— Task item —
The answer must consist of the records below, repeated exactly.

— Record set —
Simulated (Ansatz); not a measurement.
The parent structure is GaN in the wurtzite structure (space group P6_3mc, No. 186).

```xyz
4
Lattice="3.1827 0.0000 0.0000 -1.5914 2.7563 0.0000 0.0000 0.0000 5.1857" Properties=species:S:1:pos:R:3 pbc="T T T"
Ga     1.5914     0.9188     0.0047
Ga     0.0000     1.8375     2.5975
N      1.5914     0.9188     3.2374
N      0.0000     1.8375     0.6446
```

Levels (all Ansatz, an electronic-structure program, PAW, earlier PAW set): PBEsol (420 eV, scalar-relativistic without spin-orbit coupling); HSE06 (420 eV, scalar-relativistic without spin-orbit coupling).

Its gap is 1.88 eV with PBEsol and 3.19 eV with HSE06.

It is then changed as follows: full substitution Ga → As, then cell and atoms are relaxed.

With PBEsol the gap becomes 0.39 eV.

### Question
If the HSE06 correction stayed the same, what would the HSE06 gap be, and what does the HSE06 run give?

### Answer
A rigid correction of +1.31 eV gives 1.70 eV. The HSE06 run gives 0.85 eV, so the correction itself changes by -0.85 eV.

— Response —
Simulated (Ansatz); not a measurement.
The parent structure is GaN in the wurtzite structure (space group P6_3mc, No. 186).

```xyz
4
Lattice="3.1827 0.0000 0.0000 -1.5914 2.7563 0.0000 0.0000 0.0000 5.1857" Properties=species:S:1:pos:R:3 pbc="T T T"
Ga     1.5914     0.9188     0.0047
Ga     0.0000     1.8375     2.5975
N      1.5914     0.9188     3.2374
N      0.0000     1.8375     0.6446
```

Levels (all Ansatz, an electronic-structure program, PAW, earlier PAW set): PBEsol (420 eV, scalar-relativistic without spin-orbit coupling); HSE06 (420 eV, scalar-relativistic without spin-orbit coupling).

Its gap is 1.88 eV with PBEsol and 3.19 eV with HSE06.

It is then changed as follows: full substitution Ga → As, then cell and atoms are relaxed.

With PBEsol the gap becomes 0.39 eV.

### Question
If the HSE06 correction stayed the same, what would the HSE06 gap be, and what does the HSE06 run give?

### Answer
A rigid correction of +1.31 eV gives 1.70 eV. The HSE06 run gives 0.85 eV, so the correction itself changes by -0.85 eV.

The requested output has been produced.